| Exercise |
From the first line to the last, write out the records exactly.

| Excerpted records |
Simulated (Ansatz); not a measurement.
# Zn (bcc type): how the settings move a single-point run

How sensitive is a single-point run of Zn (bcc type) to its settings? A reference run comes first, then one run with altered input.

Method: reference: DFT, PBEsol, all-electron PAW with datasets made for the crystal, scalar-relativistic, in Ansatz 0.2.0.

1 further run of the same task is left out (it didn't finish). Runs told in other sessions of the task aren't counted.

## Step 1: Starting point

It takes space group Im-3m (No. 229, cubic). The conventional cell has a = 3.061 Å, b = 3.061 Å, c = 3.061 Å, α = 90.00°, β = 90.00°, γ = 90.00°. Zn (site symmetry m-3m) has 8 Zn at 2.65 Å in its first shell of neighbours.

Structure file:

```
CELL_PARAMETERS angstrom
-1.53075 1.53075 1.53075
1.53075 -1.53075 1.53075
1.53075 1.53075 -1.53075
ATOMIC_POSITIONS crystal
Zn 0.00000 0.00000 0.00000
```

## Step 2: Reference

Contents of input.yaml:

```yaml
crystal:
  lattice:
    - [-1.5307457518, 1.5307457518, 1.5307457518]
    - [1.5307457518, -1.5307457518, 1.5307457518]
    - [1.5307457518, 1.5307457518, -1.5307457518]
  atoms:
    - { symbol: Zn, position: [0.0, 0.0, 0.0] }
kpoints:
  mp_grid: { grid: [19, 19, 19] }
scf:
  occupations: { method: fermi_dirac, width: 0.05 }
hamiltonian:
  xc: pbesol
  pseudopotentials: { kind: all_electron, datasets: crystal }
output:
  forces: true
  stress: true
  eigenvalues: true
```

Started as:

| Written solution |
Simulated (Ansatz); not a measurement.
# Zn (bcc type): how the settings move a single-point run

How sensitive is a single-point run of Zn (bcc type) to its settings? A reference run comes first, then one run with altered input.

Method: reference: DFT, PBEsol, all-electron PAW with datasets made for the crystal, scalar-relativistic, in Ansatz 0.2.0.

1 further run of the same task is left out (it didn't finish). Runs told in other sessions of the task aren't counted.

## Step 1: Starting point

It takes space group Im-3m (No. 229, cubic). The conventional cell has a = 3.061 Å, b = 3.061 Å, c = 3.061 Å, α = 90.00°, β = 90.00°, γ = 90.00°. Zn (site symmetry m-3m) has 8 Zn at 2.65 Å in its first shell of neighbours.

Structure file:

```
CELL_PARAMETERS angstrom
-1.53075 1.53075 1.53075
1.53075 -1.53075 1.53075
1.53075 1.53075 -1.53075
ATOMIC_POSITIONS crystal
Zn 0.00000 0.00000 0.00000
```

## Step 2: Reference

Contents of input.yaml:

```yaml
crystal:
  lattice:
    - [-1.5307457518, 1.5307457518, 1.5307457518]
    - [1.5307457518, -1.5307457518, 1.5307457518]
    - [1.5307457518, 1.5307457518, -1.5307457518]
  atoms:
    - { symbol: Zn, position: [0.0, 0.0, 0.0] }
kpoints:
  mp_grid: { grid: [19, 19, 19] }
scf:
  occupations: { method: fermi_dirac, width: 0.05 }
hamiltonian:
  xc: pbesol
  pseudopotentials: { kind: all_electron, datasets: crystal }
output:
  forces: true
  stress: true
  eigenvalues: true
```

Started as:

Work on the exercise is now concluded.